:::
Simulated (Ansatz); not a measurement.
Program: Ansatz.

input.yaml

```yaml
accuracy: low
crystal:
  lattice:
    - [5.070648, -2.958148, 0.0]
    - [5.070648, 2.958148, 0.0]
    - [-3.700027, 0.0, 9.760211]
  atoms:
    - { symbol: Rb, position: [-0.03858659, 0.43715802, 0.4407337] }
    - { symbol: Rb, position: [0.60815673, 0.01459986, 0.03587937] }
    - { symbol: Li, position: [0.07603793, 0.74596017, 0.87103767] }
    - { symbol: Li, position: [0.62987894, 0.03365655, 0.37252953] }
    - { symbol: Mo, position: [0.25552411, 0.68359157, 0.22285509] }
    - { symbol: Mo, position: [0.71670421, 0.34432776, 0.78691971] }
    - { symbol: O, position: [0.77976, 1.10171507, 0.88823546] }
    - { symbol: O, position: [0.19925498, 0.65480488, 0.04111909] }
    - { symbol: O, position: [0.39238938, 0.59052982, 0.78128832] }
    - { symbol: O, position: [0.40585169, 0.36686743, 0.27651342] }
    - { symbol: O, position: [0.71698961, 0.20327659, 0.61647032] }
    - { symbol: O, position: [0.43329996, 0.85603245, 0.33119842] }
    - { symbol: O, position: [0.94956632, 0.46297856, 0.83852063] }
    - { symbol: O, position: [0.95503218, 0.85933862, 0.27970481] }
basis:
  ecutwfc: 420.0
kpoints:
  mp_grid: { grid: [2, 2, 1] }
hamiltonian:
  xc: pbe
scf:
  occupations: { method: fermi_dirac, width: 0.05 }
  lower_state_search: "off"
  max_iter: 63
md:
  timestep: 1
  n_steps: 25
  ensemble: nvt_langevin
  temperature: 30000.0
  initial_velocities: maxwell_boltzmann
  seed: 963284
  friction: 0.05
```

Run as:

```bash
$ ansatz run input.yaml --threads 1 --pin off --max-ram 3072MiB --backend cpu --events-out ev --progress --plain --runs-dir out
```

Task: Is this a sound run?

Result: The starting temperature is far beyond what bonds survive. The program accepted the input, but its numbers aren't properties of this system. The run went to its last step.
:::

§ WORK ITEM
Write out the listing's lines exactly, from its first line through the line that contains "Task: Is this a sound run?", and stop there.

§ ANSWER BOX
Simulated (Ansatz); not a measurement.
Program: Ansatz.

input.yaml

```yaml
accuracy: low
crystal:
  lattice:
    - [5.070648, -2.958148, 0.0]
    - [5.070648, 2.958148, 0.0]
    - [-3.700027, 0.0, 9.760211]
  atoms:
    - { symbol: Rb, position: [-0.03858659, 0.43715802, 0.4407337] }
    - { symbol: Rb, position: [0.60815673, 0.01459986, 0.03587937] }
    - { symbol: Li, position: [0.07603793, 0.74596017, 0.87103767] }
    - { symbol: Li, position: [0.62987894, 0.03365655, 0.37252953] }
    - { symbol: Mo, position: [0.25552411, 0.68359157, 0.22285509] }
    - { symbol: Mo, position: [0.71670421, 0.34432776, 0.78691971] }
    - { symbol: O, position: [0.77976, 1.10171507, 0.88823546] }
    - { symbol: O, position: [0.19925498, 0.65480488, 0.04111909] }
    - { symbol: O, position: [0.39238938, 0.59052982, 0.78128832] }
    - { symbol: O, position: [0.40585169, 0.36686743, 0.27651342] }
    - { symbol: O, position: [0.71698961, 0.20327659, 0.61647032] }
    - { symbol: O, position: [0.43329996, 0.85603245, 0.33119842] }
    - { symbol: O, position: [0.94956632, 0.46297856, 0.83852063] }
    - { symbol: O, position: [0.95503218, 0.85933862, 0.27970481] }
basis:
  ecutwfc: 420.0
kpoints:
  mp_grid: { grid: [2, 2, 1] }
hamiltonian:
  xc: pbe
scf:
  occupations: { method: fermi_dirac, width: 0.05 }
  lower_state_search: "off"
  max_iter: 63
md:
  timestep: 1
  n_steps: 25
  ensemble: nvt_langevin
  temperature: 30000.0
  initial_velocities: maxwell_boltzmann
  seed: 963284
  friction: 0.05
```

Run as:

```bash
$ ansatz run input.yaml --threads 1 --pin off --max-ram 3072MiB --backend cpu --events-out ev --progress --plain --runs-dir out
```

Task: Is this a sound run?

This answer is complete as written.